§ Action item: Beginning at the top of the listing, repeat each line exactly until the line with "GdSnAu, hexagonal, space" has been repeated too.

§ Extracted entries:
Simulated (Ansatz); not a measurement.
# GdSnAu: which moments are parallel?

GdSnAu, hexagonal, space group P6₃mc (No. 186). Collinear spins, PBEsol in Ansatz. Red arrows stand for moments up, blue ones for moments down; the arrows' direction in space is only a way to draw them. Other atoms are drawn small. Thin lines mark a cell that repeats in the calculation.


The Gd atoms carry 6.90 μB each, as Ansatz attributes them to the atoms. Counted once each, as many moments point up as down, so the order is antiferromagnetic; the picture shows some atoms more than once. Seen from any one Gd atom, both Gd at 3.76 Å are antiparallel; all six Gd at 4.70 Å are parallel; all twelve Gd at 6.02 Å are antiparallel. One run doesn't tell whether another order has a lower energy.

§ Exercise response:
Simulated (Ansatz); not a measurement.
# GdSnAu: which moments are parallel?

GdSnAu, hexagonal, space group P6₃mc (No. 186). Collinear spins, PBEsol in Ansatz. Red arrows stand for moments up, blue ones for moments down; the arrows' direction in space is only a way to draw them. Other atoms are drawn small. Thin lines mark a cell that repeats in the calculation.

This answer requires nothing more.